SOURCE DATA >>
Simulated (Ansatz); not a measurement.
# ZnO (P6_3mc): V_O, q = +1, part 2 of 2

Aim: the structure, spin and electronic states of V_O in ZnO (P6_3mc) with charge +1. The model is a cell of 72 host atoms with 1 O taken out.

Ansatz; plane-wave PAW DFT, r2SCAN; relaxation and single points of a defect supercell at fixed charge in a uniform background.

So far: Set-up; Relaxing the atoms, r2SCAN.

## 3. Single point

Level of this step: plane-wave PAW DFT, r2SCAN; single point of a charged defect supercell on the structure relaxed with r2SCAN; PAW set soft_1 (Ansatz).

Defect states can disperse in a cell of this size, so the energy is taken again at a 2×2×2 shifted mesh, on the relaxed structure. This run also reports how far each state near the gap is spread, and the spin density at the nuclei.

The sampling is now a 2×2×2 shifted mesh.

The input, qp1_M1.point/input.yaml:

ACTION ITEM >> The response must restate every entry word for word.

YOUR SOLUTION >>
Simulated (Ansatz); not a measurement.
# ZnO (P6_3mc): V_O, q = +1, part 2 of 2

Aim: the structure, spin and electronic states of V_O in ZnO (P6_3mc) with charge +1. The model is a cell of 72 host atoms with 1 O taken out.

Ansatz; plane-wave PAW DFT, r2SCAN; relaxation and single points of a defect supercell at fixed charge in a uniform background.

So far: Set-up; Relaxing the atoms, r2SCAN.

## 3. Single point

Level of this step: plane-wave PAW DFT, r2SCAN; single point of a charged defect supercell on the structure relaxed with r2SCAN; PAW set soft_1 (Ansatz).

Defect states can disperse in a cell of this size, so the energy is taken again at a 2×2×2 shifted mesh, on the relaxed structure. This run also reports how far each state near the gap is spread, and the spin density at the nuclei.

The sampling is now a 2×2×2 shifted mesh.

The input, qp1_M1.point/input.yaml:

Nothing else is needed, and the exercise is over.